▸ REQUIREMENT: Output, please, exactly those lines of the listing that come before the line with "# EuMgB2O6, PBEsol", along with that line itself.

══ INFORMATION GIVEN ══

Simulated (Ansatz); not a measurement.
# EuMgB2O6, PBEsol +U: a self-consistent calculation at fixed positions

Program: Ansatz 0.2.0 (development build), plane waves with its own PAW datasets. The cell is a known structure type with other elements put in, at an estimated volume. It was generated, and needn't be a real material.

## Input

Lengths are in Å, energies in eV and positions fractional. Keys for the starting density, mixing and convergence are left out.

═══

▸ ANSWER SECTION:
Simulated (Ansatz); not a measurement.
# EuMgB2O6, PBEsol +U: a self-consistent calculation at fixed positions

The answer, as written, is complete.